Source information =
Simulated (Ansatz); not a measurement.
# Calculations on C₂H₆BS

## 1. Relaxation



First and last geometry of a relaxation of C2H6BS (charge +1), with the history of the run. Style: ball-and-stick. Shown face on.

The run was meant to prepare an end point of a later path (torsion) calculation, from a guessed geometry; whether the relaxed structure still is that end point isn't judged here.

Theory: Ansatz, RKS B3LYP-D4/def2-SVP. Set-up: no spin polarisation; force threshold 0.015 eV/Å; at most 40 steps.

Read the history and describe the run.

Task item = Everything from the first line of the listing above through the line holding "First and last" must be retyped exactly; nothing else belongs in the reply.

Reply =
Simulated (Ansatz); not a measurement.
# Calculations on C₂H₆BS

## 1. Relaxation



First and last geometry of a relaxation of C2H6BS (charge +1), with the history of the run. Style: ball-and-stick. Shown face on.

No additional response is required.